**Requirement:** Each entry below must appear in the answer exactly as written.

**Data records:**
= = = = = = =
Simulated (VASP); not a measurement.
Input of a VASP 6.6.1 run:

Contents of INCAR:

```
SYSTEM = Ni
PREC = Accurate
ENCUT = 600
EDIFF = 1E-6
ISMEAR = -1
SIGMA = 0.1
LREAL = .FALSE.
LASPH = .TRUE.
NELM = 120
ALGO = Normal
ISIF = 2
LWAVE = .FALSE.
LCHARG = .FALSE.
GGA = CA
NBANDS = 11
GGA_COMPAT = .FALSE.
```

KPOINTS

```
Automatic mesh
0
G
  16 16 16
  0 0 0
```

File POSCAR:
= = = = = = =

**Task result:**
Simulated (VASP); not a measurement.
Input of a VASP 6.6.1 run:

Contents of INCAR:

```
SYSTEM = Ni
PREC = Accurate
ENCUT = 600
EDIFF = 1E-6
ISMEAR = -1
SIGMA = 0.1
LREAL = .FALSE.
LASPH = .TRUE.
NELM = 120
ALGO = Normal
ISIF = 2
LWAVE = .FALSE.
LCHARG = .FALSE.
GGA = CA
NBANDS = 11
GGA_COMPAT = .FALSE.
```

KPOINTS

```
Automatic mesh
0
G
  16 16 16
  0 0 0
```

File POSCAR:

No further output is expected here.